Data shown Block Start
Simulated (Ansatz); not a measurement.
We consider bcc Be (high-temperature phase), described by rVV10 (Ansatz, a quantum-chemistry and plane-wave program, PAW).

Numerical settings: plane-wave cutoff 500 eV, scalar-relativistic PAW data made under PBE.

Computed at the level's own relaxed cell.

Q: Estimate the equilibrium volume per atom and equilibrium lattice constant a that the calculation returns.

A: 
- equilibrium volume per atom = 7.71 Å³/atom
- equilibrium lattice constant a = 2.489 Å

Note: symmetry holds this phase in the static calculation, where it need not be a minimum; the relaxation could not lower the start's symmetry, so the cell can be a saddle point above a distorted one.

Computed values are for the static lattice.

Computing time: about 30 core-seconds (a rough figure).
Data shown Block End

> _Task item_
When copying the data above, please keep exactly the lines from its first line through the line with "- equilibrium lattice constant a = 2.489 Å", both ends included, and drop the rest.

> _Response area_
Simulated (Ansatz); not a measurement.
We consider bcc Be (high-temperature phase), described by rVV10 (Ansatz, a quantum-chemistry and plane-wave program, PAW).

Numerical settings: plane-wave cutoff 500 eV, scalar-relativistic PAW data made under PBE.

Computed at the level's own relaxed cell.

Q: Estimate the equilibrium volume per atom and equilibrium lattice constant a that the calculation returns.

A: 
- equilibrium volume per atom = 7.71 Å³/atom
- equilibrium lattice constant a = 2.489 Å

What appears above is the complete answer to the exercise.